_Required action_. Copy exactly the lines of the material below, starting with the first and including the line that holds "Roughly how long".

_Data provided_.
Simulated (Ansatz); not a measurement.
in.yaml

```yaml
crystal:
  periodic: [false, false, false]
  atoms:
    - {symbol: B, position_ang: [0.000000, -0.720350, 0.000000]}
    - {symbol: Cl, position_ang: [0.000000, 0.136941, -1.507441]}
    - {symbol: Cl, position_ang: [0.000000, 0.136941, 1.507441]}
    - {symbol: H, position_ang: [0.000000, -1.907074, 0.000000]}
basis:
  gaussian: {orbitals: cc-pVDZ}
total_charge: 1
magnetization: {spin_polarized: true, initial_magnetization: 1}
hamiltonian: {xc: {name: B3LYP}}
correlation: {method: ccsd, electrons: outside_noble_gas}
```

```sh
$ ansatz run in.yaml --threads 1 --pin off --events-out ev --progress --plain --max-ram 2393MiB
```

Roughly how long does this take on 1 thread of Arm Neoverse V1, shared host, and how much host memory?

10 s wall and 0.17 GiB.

_Written answer_.
Simulated (Ansatz); not a measurement.
in.yaml

```yaml
crystal:
  periodic: [false, false, false]
  atoms:
    - {symbol: B, position_ang: [0.000000, -0.720350, 0.000000]}
    - {symbol: Cl, position_ang: [0.000000, 0.136941, -1.507441]}
    - {symbol: Cl, position_ang: [0.000000, 0.136941, 1.507441]}
    - {symbol: H, position_ang: [0.000000, -1.907074, 0.000000]}
basis:
  gaussian: {orbitals: cc-pVDZ}
total_charge: 1
magnetization: {spin_polarized: true, initial_magnetization: 1}
hamiltonian: {xc: {name: B3LYP}}
correlation: {method: ccsd, electrons: outside_noble_gas}
```

```sh
$ ansatz run in.yaml --threads 1 --pin off --events-out ev --progress --plain --max-ram 2393MiB
```

Roughly how long does this take on 1 thread of Arm Neoverse V1, shared host, and how much host memory?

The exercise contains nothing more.